======== Records shown ========
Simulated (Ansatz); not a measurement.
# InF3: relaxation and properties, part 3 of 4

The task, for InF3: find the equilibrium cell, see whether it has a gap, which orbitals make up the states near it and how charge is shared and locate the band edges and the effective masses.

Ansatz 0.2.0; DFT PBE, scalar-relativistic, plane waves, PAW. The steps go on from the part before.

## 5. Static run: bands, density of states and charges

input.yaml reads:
========

> Action item
Restate the full data above, keeping each word intact.

> Answer box
Simulated (Ansatz); not a measurement.
# InF3: relaxation and properties, part 3 of 4

The task, for InF3: find the equilibrium cell, see whether it has a gap, which orbitals make up the states near it and how charge is shared and locate the band edges and the effective masses.

Ansatz 0.2.0; DFT PBE, scalar-relativistic, plane waves, PAW. The steps go on from the part before.

## 5. Static run: bands, density of states and charges

input.yaml reads:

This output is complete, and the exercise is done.